——————
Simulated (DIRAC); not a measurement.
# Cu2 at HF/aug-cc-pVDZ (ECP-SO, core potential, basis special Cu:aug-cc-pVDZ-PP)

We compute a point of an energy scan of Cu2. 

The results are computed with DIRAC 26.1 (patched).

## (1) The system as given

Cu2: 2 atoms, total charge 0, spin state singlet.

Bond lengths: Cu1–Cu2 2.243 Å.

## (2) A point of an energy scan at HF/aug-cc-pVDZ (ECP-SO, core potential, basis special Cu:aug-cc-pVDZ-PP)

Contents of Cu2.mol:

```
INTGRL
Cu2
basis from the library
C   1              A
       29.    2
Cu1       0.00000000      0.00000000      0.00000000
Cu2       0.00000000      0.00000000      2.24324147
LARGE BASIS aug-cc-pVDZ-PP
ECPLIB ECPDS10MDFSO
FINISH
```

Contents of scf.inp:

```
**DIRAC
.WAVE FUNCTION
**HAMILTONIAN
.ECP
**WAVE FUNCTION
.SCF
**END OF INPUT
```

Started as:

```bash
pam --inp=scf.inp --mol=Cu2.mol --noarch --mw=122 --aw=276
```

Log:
——————

#### Required action
Beginning at the first line above, repeat exactly until the line containing "Bond lengths: Cu1–Cu2 2.243 Å.", which is included.

#### Exercise output
Simulated (DIRAC); not a measurement.
# Cu2 at HF/aug-cc-pVDZ (ECP-SO, core potential, basis special Cu:aug-cc-pVDZ-PP)

We compute a point of an energy scan of Cu2. 

The results are computed with DIRAC 26.1 (patched).

## (1) The system as given

Cu2: 2 atoms, total charge 0, spin state singlet.

Bond lengths: Cu1–Cu2 2.243 Å.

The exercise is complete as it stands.